Below are some records. Print exactly the lines between the one holding "Wanted: polarisability and" and the one holding "Level of this", inclusive, and nothing else.

====== GIVEN DATA ======

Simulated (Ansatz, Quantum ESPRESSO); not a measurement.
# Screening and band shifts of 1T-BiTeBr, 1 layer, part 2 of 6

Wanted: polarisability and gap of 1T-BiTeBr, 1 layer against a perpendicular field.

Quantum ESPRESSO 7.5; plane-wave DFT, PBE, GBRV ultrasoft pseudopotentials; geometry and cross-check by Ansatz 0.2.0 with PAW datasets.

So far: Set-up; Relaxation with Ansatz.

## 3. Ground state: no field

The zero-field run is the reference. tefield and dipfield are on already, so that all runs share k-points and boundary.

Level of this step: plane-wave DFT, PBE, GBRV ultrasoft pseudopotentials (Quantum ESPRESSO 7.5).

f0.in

======

_PROBLEM SOLUTION_
Wanted: polarisability and gap of 1T-BiTeBr, 1 layer against a perpendicular field.

Quantum ESPRESSO 7.5; plane-wave DFT, PBE, GBRV ultrasoft pseudopotentials; geometry and cross-check by Ansatz 0.2.0 with PAW datasets.

So far: Set-up; Relaxation with Ansatz.

## 3. Ground state: no field

The zero-field run is the reference. tefield and dipfield are on already, so that all runs share k-points and boundary.

Level of this step: plane-wave DFT, PBE, GBRV ultrasoft pseudopotentials (Quantum ESPRESSO 7.5).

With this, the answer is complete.